┌──

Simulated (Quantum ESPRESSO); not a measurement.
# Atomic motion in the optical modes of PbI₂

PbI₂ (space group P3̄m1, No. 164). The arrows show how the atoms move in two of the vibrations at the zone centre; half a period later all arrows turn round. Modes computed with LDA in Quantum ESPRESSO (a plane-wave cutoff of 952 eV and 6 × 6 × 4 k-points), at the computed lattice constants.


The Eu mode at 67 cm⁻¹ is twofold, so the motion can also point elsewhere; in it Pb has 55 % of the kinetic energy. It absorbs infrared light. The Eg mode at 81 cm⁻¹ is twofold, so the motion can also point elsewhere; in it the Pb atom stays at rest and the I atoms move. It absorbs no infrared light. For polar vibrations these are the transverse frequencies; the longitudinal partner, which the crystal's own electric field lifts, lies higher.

└──

| REQUIREMENT |
Exactly as they appear, restate all of the entries.

| ANSWER SPACE |
Simulated (Quantum ESPRESSO); not a measurement.
# Atomic motion in the optical modes of PbI₂

PbI₂ (space group P3̄m1, No. 164). The arrows show how the atoms move in two of the vibrations at the zone centre; half a period later all arrows turn round. Modes computed with LDA in Quantum ESPRESSO (a plane-wave cutoff of 952 eV and 6 × 6 × 4 k-points), at the computed lattice constants.


The Eu mode at 67 cm⁻¹ is twofold, so the motion can also point elsewhere; in it Pb has 55 % of the kinetic energy. It absorbs infrared light. The Eg mode at 81 cm⁻¹ is twofold, so the motion can also point elsewhere; in it the Pb atom stays at rest and the I atoms move. It absorbs no infrared light. For polar vibrations these are the transverse frequencies; the longitudinal partner, which the crystal's own electric field lifts, lies higher.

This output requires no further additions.